**Task item:** With nothing added and nothing dropped, copy the entire listing.

**Material provided:**
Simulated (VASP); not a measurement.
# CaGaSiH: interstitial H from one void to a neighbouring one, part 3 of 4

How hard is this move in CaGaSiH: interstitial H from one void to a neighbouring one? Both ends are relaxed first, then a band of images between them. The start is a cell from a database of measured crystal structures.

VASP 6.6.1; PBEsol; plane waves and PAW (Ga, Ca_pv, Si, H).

**Reply:**
Simulated (VASP); not a measurement.
# CaGaSiH: interstitial H from one void to a neighbouring one, part 3 of 4

How hard is this move in CaGaSiH: interstitial H from one void to a neighbouring one? Both ends are relaxed first, then a band of images between them. The start is a cell from a database of measured crystal structures.

VASP 6.6.1; PBEsol; plane waves and PAW (Ga, Ca_pv, Si, H).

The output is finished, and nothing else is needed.